WORK ITEM:
Repeat only the stretch of lines below that runs from the line with "Estimate the resistivity" through the line with "A metal at this", unaltered.

SUPPLIED RECORDS:
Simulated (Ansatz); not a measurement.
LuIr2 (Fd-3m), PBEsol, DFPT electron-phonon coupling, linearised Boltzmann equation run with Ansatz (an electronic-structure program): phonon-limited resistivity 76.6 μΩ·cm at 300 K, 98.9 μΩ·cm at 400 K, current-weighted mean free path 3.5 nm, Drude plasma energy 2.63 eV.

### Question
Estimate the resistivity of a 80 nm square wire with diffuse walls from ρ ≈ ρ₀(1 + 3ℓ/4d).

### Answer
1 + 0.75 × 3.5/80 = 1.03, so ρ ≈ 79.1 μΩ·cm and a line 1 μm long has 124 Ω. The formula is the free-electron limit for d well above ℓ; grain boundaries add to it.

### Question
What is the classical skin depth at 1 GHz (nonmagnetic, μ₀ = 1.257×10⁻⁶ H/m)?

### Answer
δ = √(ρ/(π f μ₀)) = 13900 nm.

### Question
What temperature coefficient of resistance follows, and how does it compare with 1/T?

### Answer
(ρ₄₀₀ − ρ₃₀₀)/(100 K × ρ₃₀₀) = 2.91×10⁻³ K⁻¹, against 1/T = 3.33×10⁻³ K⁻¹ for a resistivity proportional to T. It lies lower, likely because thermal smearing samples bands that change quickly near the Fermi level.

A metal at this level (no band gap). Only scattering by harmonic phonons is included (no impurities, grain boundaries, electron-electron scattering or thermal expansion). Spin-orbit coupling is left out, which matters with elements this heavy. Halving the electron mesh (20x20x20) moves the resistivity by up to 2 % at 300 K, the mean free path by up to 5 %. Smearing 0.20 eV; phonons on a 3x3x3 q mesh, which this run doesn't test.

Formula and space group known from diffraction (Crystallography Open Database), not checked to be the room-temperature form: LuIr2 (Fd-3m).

EXERCISE RESULT:
Estimate the resistivity of a 80 nm square wire with diffuse walls from ρ ≈ ρ₀(1 + 3ℓ/4d).

### Answer
1 + 0.75 × 3.5/80 = 1.03, so ρ ≈ 79.1 μΩ·cm and a line 1 μm long has 124 Ω. The formula is the free-electron limit for d well above ℓ; grain boundaries add to it.

### Question
What is the classical skin depth at 1 GHz (nonmagnetic, μ₀ = 1.257×10⁻⁶ H/m)?

### Answer
δ = √(ρ/(π f μ₀)) = 13900 nm.

### Question
What temperature coefficient of resistance follows, and how does it compare with 1/T?

### Answer
(ρ₄₀₀ − ρ₃₀₀)/(100 K × ρ₃₀₀) = 2.91×10⁻³ K⁻¹, against 1/T = 3.33×10⁻³ K⁻¹ for a resistivity proportional to T. It lies lower, likely because thermal smearing samples bands that change quickly near the Fermi level.

A metal at this level (no band gap). Only scattering by harmonic phonons is included (no impurities, grain boundaries, electron-electron scattering or thermal expansion). Spin-orbit coupling is left out, which matters with elements this heavy. Halving the electron mesh (20x20x20) moves the resistivity by up to 2 % at 300 K, the mean free path by up to 5 %. Smearing 0.20 eV; phonons on a 3x3x3 q mesh, which this run doesn't test.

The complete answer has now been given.